▶ **Assigned task**: Up to and including the line that contains "### 2. The bulk reference", return every line from the start of the data, unchanged.

·····
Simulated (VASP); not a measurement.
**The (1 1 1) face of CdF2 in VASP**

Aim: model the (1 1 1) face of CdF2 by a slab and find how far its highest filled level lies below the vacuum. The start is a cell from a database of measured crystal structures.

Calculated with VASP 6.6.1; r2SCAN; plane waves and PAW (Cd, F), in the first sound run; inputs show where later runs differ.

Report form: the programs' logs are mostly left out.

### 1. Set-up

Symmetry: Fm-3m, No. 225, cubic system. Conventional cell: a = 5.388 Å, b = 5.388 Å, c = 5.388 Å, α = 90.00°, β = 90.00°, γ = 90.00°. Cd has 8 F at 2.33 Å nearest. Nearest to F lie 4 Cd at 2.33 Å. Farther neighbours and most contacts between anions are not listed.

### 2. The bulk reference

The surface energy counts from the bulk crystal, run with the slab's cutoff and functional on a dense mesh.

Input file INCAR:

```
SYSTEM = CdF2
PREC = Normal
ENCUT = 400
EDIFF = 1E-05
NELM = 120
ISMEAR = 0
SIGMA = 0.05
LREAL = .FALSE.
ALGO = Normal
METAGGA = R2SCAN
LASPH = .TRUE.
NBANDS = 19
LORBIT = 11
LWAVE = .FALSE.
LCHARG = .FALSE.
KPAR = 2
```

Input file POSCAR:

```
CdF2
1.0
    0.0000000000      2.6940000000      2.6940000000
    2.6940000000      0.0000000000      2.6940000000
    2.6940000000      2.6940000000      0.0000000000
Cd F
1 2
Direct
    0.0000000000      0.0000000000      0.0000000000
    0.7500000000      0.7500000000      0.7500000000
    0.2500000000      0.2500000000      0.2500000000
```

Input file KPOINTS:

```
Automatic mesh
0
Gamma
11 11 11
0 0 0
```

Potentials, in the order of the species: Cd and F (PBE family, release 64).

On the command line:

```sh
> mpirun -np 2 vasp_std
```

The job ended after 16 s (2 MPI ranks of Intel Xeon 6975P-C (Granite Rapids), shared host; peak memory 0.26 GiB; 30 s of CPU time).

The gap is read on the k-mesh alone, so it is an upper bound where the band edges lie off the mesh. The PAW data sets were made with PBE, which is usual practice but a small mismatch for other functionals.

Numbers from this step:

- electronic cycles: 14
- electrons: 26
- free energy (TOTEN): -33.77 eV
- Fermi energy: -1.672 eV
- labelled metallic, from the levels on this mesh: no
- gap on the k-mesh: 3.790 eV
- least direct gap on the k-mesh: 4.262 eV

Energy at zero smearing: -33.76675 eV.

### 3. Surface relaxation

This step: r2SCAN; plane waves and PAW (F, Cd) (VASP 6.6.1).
·····

▶ **Response area**:
Simulated (VASP); not a measurement.
**The (1 1 1) face of CdF2 in VASP**

Aim: model the (1 1 1) face of CdF2 by a slab and find how far its highest filled level lies below the vacuum. The start is a cell from a database of measured crystal structures.

Calculated with VASP 6.6.1; r2SCAN; plane waves and PAW (Cd, F), in the first sound run; inputs show where later runs differ.

Report form: the programs' logs are mostly left out.

### 1. Set-up

Symmetry: Fm-3m, No. 225, cubic system. Conventional cell: a = 5.388 Å, b = 5.388 Å, c = 5.388 Å, α = 90.00°, β = 90.00°, γ = 90.00°. Cd has 8 F at 2.33 Å nearest. Nearest to F lie 4 Cd at 2.33 Å. Farther neighbours and most contacts between anions are not listed.

### 2. The bulk reference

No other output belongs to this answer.